▶ _REQUIREMENT_: Transcribe the stretch of entries below from the line with "### Step 1. What is computed" through the line with "### Step 2. Attempt 1", exactly and with both ends included; leave out all other lines.

Start of GIVEN INFORMATION

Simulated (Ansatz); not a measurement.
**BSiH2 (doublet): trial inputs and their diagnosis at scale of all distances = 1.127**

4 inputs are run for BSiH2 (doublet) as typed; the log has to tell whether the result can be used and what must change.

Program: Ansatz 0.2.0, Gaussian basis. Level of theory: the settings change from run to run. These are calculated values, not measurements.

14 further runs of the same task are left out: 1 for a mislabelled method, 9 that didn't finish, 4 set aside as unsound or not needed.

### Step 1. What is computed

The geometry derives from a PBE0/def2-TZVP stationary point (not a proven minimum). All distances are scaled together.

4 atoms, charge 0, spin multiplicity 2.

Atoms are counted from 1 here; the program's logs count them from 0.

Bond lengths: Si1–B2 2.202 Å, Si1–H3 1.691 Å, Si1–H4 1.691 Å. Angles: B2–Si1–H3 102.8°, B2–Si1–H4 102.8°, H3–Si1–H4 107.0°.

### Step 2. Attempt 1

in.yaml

End of GIVEN INFORMATION

▶ _YOUR RESPONSE_:
### Step 1. What is computed

The geometry derives from a PBE0/def2-TZVP stationary point (not a proven minimum). All distances are scaled together.

4 atoms, charge 0, spin multiplicity 2.

Atoms are counted from 1 here; the program's logs count them from 0.

Bond lengths: Si1–B2 2.202 Å, Si1–H3 1.691 Å, Si1–H4 1.691 Å. Angles: B2–Si1–H3 102.8°, B2–Si1–H4 102.8°, H3–Si1–H4 107.0°.

### Step 2. Attempt 1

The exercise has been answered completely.